Assignment>
Go to the line holding "Density of states" in the entries below and write out exactly every line down to and including the line holding "Settings: cutoff 420".

============================================================

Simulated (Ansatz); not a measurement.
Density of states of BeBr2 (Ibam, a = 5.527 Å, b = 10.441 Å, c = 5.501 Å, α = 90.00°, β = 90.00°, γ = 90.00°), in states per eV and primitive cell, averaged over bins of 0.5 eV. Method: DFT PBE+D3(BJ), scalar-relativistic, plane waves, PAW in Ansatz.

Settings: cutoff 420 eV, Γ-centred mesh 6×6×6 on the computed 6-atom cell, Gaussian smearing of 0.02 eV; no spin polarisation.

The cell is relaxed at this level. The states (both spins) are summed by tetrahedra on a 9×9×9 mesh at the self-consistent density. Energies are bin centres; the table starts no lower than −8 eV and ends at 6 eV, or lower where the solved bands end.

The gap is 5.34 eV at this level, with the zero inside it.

============================================================

Result>
Density of states of BeBr2 (Ibam, a = 5.527 Å, b = 10.441 Å, c = 5.501 Å, α = 90.00°, β = 90.00°, γ = 90.00°), in states per eV and primitive cell, averaged over bins of 0.5 eV. Method: DFT PBE+D3(BJ), scalar-relativistic, plane waves, PAW in Ansatz.

Settings: cutoff 420 eV, Γ-centred mesh 6×6×6 on the computed 6-atom cell, Gaussian smearing of 0.02 eV; no spin polarisation.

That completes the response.